● **Data listing**
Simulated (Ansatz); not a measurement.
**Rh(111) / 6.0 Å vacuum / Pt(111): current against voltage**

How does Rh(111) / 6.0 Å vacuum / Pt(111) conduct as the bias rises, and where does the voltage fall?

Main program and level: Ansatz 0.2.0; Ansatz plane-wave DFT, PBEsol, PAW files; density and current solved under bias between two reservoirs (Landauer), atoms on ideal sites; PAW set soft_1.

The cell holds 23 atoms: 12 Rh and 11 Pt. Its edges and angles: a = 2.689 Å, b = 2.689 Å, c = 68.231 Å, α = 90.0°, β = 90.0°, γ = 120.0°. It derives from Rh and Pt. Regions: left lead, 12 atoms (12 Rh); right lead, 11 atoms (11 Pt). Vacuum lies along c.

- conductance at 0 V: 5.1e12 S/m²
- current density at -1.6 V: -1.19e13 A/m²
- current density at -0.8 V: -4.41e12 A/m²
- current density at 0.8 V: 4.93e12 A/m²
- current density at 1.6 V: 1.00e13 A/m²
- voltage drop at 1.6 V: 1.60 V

● **Task item**
All the lines above need to be printed again, exactly.

● **Your response**
Simulated (Ansatz); not a measurement.
**Rh(111) / 6.0 Å vacuum / Pt(111): current against voltage**

How does Rh(111) / 6.0 Å vacuum / Pt(111) conduct as the bias rises, and where does the voltage fall?

Main program and level: Ansatz 0.2.0; Ansatz plane-wave DFT, PBEsol, PAW files; density and current solved under bias between two reservoirs (Landauer), atoms on ideal sites; PAW set soft_1.

The cell holds 23 atoms: 12 Rh and 11 Pt. Its edges and angles: a = 2.689 Å, b = 2.689 Å, c = 68.231 Å, α = 90.0°, β = 90.0°, γ = 120.0°. It derives from Rh and Pt. Regions: left lead, 12 atoms (12 Rh); right lead, 11 atoms (11 Pt). Vacuum lies along c.

- conductance at 0 V: 5.1e12 S/m²
- current density at -1.6 V: -1.19e13 A/m²
- current density at -0.8 V: -4.41e12 A/m²
- current density at 0.8 V: 4.93e12 A/m²
- current density at 1.6 V: 1.00e13 A/m²
- voltage drop at 1.6 V: 1.60 V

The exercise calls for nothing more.